Data listing.
:::::

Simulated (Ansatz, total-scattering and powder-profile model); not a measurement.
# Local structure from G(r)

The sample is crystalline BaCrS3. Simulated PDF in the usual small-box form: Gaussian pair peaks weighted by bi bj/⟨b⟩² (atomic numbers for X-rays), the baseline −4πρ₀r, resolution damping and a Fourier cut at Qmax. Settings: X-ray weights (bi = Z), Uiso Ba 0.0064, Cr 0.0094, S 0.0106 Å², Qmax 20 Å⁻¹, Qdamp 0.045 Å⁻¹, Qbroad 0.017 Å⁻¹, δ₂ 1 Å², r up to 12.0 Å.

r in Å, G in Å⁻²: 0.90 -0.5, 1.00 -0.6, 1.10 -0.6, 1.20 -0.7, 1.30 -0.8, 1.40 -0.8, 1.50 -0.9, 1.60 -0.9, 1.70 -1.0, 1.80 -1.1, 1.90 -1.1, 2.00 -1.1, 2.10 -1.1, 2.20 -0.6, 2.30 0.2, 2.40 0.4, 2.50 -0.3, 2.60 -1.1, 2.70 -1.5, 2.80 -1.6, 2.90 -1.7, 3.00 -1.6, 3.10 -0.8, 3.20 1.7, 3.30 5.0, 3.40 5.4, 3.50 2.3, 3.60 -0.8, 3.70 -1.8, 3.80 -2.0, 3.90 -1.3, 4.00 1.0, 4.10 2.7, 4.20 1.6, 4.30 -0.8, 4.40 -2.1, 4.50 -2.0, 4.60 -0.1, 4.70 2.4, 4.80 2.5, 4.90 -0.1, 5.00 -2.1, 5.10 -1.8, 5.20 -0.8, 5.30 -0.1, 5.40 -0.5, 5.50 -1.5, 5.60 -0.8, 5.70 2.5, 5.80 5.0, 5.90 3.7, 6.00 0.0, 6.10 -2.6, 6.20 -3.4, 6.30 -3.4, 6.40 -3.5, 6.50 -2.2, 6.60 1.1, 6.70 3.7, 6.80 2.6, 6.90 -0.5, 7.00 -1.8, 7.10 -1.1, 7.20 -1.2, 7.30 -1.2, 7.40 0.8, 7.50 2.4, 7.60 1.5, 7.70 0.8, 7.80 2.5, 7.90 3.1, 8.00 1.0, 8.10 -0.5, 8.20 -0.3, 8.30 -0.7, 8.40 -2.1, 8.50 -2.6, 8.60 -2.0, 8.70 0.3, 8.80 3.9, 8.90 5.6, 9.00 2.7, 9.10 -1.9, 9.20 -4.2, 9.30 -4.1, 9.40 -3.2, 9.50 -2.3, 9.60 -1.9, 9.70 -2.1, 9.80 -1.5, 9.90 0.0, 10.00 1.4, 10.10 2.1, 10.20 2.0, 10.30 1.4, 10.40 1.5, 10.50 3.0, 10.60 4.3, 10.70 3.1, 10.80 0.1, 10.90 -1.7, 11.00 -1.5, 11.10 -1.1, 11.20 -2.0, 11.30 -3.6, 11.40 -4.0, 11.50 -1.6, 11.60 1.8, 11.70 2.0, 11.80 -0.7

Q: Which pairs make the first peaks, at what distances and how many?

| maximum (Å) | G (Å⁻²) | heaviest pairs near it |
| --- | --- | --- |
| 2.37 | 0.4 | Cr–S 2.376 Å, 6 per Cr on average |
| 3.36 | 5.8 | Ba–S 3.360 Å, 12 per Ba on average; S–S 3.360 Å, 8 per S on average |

:::::

Assignment.
Output the data exactly, from the first line through the line that holds "The sample is", so that no later line appears.

Worked solution.
Simulated (Ansatz, total-scattering and powder-profile model); not a measurement.
# Local structure from G(r)

The sample is crystalline BaCrS3. Simulated PDF in the usual small-box form: Gaussian pair peaks weighted by bi bj/⟨b⟩² (atomic numbers for X-rays), the baseline −4πρ₀r, resolution damping and a Fourier cut at Qmax. Settings: X-ray weights (bi = Z), Uiso Ba 0.0064, Cr 0.0094, S 0.0106 Å², Qmax 20 Å⁻¹, Qdamp 0.045 Å⁻¹, Qbroad 0.017 Å⁻¹, δ₂ 1 Å², r up to 12.0 Å.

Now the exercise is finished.